● Action item: All lines from the opening of the data to the line containing "Everything below comes" must be returned unchanged, and only those lines.

● The data:
Segment Open
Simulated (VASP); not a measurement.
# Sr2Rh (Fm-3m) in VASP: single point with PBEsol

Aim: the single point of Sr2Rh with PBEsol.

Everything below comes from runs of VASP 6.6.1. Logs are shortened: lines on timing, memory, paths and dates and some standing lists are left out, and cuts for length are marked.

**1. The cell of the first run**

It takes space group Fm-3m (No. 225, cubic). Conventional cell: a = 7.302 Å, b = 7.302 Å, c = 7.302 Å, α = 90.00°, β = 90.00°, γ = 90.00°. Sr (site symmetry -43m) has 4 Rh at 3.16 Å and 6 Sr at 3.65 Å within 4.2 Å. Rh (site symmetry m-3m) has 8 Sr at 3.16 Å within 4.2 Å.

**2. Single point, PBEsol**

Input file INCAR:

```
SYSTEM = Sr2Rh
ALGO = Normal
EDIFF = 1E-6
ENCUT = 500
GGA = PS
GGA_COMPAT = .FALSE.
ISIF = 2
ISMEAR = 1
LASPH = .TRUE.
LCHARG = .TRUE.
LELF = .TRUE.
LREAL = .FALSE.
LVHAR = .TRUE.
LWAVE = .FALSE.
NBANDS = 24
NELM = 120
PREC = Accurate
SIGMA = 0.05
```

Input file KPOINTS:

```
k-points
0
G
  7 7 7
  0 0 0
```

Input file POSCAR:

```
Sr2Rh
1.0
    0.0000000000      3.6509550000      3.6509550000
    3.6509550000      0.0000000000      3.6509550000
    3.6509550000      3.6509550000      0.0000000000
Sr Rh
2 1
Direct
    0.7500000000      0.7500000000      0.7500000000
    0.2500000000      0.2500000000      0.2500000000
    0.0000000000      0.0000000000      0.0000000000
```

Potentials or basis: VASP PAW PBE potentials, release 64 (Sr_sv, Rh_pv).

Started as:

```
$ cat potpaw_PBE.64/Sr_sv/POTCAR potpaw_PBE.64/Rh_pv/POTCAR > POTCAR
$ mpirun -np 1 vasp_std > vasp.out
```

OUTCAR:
Segment Closed

● Exercise answer:
Simulated (VASP); not a measurement.
# Sr2Rh (Fm-3m) in VASP: single point with PBEsol

Aim: the single point of Sr2Rh with PBEsol.

Everything below comes from runs of VASP 6.6.1. Logs are shortened: lines on timing, memory, paths and dates and some standing lists are left out, and cuts for length are marked.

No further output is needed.